**ACTIVITY:** Return the following from the records below: each line, word for word, starting with the line that contains "GFN2-xTB: tblite." and going on through the line that contains "Task: Quick GFN2-xTB", with nothing outside that range.

**EXCERPTED DATA:**
•••
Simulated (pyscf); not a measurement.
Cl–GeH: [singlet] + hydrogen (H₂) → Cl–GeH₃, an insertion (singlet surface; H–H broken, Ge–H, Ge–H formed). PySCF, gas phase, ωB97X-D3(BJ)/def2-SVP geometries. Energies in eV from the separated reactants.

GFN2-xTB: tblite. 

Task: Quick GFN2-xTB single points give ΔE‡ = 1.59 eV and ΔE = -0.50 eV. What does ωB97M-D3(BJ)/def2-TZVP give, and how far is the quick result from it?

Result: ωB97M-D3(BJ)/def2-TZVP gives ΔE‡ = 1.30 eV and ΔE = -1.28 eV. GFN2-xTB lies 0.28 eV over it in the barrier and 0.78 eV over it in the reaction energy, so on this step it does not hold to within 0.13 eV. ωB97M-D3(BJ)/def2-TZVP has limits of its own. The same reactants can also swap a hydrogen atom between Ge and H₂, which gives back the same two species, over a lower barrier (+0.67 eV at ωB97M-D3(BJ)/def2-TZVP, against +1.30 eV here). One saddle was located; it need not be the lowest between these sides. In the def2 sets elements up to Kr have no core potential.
•••

**ANSWER SPACE:**
GFN2-xTB: tblite. 

Task: Quick GFN2-xTB single points give ΔE‡ = 1.59 eV and ΔE = -0.50 eV. What does ωB97M-D3(BJ)/def2-TZVP give, and how far is the quick result from it?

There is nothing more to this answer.